Task item:
Extract the listing below in full, unchanged.

------
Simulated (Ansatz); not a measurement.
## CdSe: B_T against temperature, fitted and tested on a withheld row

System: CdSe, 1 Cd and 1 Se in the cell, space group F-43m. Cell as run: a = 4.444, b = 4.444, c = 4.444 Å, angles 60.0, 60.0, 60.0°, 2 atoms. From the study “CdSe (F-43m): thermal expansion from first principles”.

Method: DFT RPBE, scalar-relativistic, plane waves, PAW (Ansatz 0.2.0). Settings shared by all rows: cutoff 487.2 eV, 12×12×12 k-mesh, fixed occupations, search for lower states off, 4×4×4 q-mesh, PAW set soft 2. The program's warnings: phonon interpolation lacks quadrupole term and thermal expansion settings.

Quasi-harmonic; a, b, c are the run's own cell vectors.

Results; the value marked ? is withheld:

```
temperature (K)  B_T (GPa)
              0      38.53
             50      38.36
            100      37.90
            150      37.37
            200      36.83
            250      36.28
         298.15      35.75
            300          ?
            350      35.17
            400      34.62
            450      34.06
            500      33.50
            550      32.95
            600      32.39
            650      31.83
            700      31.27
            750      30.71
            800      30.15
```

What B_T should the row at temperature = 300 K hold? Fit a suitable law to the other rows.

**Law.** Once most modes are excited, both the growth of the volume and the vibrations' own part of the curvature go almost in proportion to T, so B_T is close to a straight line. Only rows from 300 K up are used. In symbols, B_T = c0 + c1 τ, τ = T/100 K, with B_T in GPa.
------

Written response:
Simulated (Ansatz); not a measurement.
## CdSe: B_T against temperature, fitted and tested on a withheld row

System: CdSe, 1 Cd and 1 Se in the cell, space group F-43m. Cell as run: a = 4.444, b = 4.444, c = 4.444 Å, angles 60.0, 60.0, 60.0°, 2 atoms. From the study “CdSe (F-43m): thermal expansion from first principles”.

Method: DFT RPBE, scalar-relativistic, plane waves, PAW (Ansatz 0.2.0). Settings shared by all rows: cutoff 487.2 eV, 12×12×12 k-mesh, fixed occupations, search for lower states off, 4×4×4 q-mesh, PAW set soft 2. The program's warnings: phonon interpolation lacks quadrupole term and thermal expansion settings.

Quasi-harmonic; a, b, c are the run's own cell vectors.

Results; the value marked ? is withheld:

```
temperature (K)  B_T (GPa)
              0      38.53
             50      38.36
            100      37.90
            150      37.37
            200      36.83
            250      36.28
         298.15      35.75
            300          ?
            350      35.17
            400      34.62
            450      34.06
            500      33.50
            550      32.95
            600      32.39
            650      31.83
            700      31.27
            750      30.71
            800      30.15
```

What B_T should the row at temperature = 300 K hold? Fit a suitable law to the other rows.

**Law.** Once most modes are excited, both the growth of the volume and the vibrations' own part of the curvature go almost in proportion to T, so B_T is close to a straight line. Only rows from 300 K up are used. In symbols, B_T = c0 + c1 τ, τ = T/100 K, with B_T in GPa.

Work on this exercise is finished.